### Assigned task
The expected output is the complete listing, copied exactly.

### Source material
◇ ◇ ◇ ◇ ◇

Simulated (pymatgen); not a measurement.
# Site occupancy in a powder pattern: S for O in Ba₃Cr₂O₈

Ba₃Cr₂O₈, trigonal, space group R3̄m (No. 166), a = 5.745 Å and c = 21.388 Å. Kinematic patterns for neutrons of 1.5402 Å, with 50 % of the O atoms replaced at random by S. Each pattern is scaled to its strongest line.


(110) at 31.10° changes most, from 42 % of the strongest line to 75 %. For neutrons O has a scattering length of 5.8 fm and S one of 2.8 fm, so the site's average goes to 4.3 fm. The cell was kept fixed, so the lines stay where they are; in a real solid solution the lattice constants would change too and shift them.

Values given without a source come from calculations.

◇ ◇ ◇ ◇ ◇

### Expected answer
Simulated (pymatgen); not a measurement.
# Site occupancy in a powder pattern: S for O in Ba₃Cr₂O₈

Ba₃Cr₂O₈, trigonal, space group R3̄m (No. 166), a = 5.745 Å and c = 21.388 Å. Kinematic patterns for neutrons of 1.5402 Å, with 50 % of the O atoms replaced at random by S. Each pattern is scaled to its strongest line.


(110) at 31.10° changes most, from 42 % of the strongest line to 75 %. For neutrons O has a scattering length of 5.8 fm and S one of 2.8 fm, so the site's average goes to 4.3 fm. The cell was kept fixed, so the lines stay where they are; in a real solid solution the lattice constants would change too and shift them.

Values given without a source come from calculations.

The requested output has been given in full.